WORK REQUEST: From the first line of the material below to the line containing "Program: Ansatz 0.2.0", repeat every line exactly and add nothing.

DATA EXCERPTS:
※ ※ ※

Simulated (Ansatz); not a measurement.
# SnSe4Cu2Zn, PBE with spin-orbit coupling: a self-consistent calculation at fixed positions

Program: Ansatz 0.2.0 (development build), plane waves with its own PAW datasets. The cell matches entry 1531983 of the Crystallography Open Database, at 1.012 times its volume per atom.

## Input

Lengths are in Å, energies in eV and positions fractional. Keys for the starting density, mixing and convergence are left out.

※ ※ ※

TASK SOLUTION:
Simulated (Ansatz); not a measurement.
# SnSe4Cu2Zn, PBE with spin-orbit coupling: a self-consistent calculation at fixed positions

Program: Ansatz 0.2.0 (development build), plane waves with its own PAW datasets. The cell matches entry 1531983 of the Crystallography Open Database, at 1.012 times its volume per atom.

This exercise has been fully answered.